---*---

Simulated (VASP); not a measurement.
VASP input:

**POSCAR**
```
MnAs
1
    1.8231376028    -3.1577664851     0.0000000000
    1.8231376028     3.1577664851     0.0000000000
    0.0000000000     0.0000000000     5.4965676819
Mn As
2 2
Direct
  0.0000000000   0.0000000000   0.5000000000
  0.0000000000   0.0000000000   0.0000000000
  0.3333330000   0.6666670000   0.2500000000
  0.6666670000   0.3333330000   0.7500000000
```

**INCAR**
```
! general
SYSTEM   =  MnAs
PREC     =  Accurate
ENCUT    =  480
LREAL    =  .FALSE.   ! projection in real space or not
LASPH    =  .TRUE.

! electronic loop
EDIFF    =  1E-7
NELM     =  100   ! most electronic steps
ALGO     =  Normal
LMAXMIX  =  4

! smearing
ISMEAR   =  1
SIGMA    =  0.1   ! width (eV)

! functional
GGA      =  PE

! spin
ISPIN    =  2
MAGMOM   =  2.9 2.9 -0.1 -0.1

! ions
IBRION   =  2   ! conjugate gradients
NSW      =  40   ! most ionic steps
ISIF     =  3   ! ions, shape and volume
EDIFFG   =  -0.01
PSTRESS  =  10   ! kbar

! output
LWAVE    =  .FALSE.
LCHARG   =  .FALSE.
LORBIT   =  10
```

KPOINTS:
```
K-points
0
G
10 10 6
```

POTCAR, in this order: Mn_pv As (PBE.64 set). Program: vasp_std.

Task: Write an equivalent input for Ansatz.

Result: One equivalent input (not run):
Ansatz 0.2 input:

---*---

### Requirement
Return each line exactly, beginning at the start of the material above and ending at the line that includes "POTCAR, in this", with both of those kept.

### Response
Simulated (VASP); not a measurement.
VASP input:

**POSCAR**
```
MnAs
1
    1.8231376028    -3.1577664851     0.0000000000
    1.8231376028     3.1577664851     0.0000000000
    0.0000000000     0.0000000000     5.4965676819
Mn As
2 2
Direct
  0.0000000000   0.0000000000   0.5000000000
  0.0000000000   0.0000000000   0.0000000000
  0.3333330000   0.6666670000   0.2500000000
  0.6666670000   0.3333330000   0.7500000000
```

**INCAR**
```
! general
SYSTEM   =  MnAs
PREC     =  Accurate
ENCUT    =  480
LREAL    =  .FALSE.   ! projection in real space or not
LASPH    =  .TRUE.

! electronic loop
EDIFF    =  1E-7
NELM     =  100   ! most electronic steps
ALGO     =  Normal
LMAXMIX  =  4

! smearing
ISMEAR   =  1
SIGMA    =  0.1   ! width (eV)

! functional
GGA      =  PE

! spin
ISPIN    =  2
MAGMOM   =  2.9 2.9 -0.1 -0.1

! ions
IBRION   =  2   ! conjugate gradients
NSW      =  40   ! most ionic steps
ISIF     =  3   ! ions, shape and volume
EDIFFG   =  -0.01
PSTRESS  =  10   ! kbar

! output
LWAVE    =  .FALSE.
LCHARG   =  .FALSE.
LORBIT   =  10
```

KPOINTS:
```
K-points
0
G
10 10 6
```

POTCAR, in this order: Mn_pv As (PBE.64 set). Program: vasp_std.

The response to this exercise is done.